Please write the following entries out once more, exactly.

*Listed entries*:
.....

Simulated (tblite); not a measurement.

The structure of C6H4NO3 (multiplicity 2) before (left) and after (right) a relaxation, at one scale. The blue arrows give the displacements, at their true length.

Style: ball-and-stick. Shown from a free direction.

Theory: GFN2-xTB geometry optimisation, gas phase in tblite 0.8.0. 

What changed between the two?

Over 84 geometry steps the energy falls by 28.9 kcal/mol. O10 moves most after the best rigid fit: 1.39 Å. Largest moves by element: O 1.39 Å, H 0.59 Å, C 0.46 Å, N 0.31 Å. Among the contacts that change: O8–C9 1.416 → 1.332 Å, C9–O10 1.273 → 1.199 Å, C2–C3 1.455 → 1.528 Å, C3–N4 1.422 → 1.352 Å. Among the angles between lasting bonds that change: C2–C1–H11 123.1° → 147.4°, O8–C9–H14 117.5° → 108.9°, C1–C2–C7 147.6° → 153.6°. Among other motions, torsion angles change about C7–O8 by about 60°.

.....

*Your solution*:
Simulated (tblite); not a measurement.

The structure of C6H4NO3 (multiplicity 2) before (left) and after (right) a relaxation, at one scale. The blue arrows give the displacements, at their true length.

Style: ball-and-stick. Shown from a free direction.

Theory: GFN2-xTB geometry optimisation, gas phase in tblite 0.8.0. 

What changed between the two?

Over 84 geometry steps the energy falls by 28.9 kcal/mol. O10 moves most after the best rigid fit: 1.39 Å. Largest moves by element: O 1.39 Å, H 0.59 Å, C 0.46 Å, N 0.31 Å. Among the contacts that change: O8–C9 1.416 → 1.332 Å, C9–O10 1.273 → 1.199 Å, C2–C3 1.455 → 1.528 Å, C3–N4 1.422 → 1.352 Å. Among the angles between lasting bonds that change: C2–C1–H11 123.1° → 147.4°, O8–C9–H14 117.5° → 108.9°, C1–C2–C7 147.6° → 153.6°. Among other motions, torsion angles change about C7–O8 by about 60°.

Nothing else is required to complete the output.